» Task item: Copy out the entries that follow, unchanged.

════════════════════
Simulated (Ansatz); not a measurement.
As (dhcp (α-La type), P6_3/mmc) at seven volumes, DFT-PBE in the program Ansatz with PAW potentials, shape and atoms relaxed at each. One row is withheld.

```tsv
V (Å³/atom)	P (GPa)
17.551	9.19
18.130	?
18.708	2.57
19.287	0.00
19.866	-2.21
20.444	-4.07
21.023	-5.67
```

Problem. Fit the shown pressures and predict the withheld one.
════════════════════

» Response box:
Simulated (Ansatz); not a measurement.
As (dhcp (α-La type), P6_3/mmc) at seven volumes, DFT-PBE in the program Ansatz with PAW potentials, shape and atoms relaxed at each. One row is withheld.

```tsv
V (Å³/atom)	P (GPa)
17.551	9.19
18.130	?
18.708	2.57
19.287	0.00
19.866	-2.21
20.444	-4.07
21.023	-5.67
```

Problem. Fit the shown pressures and predict the withheld one.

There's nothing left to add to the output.